**Exercise**: Please set down each line of the data again, unchanged.

**Exercise data**:
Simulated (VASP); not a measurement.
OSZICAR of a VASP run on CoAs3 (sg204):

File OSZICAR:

**Written solution**:
Simulated (VASP); not a measurement.
OSZICAR of a VASP run on CoAs3 (sg204):

File OSZICAR:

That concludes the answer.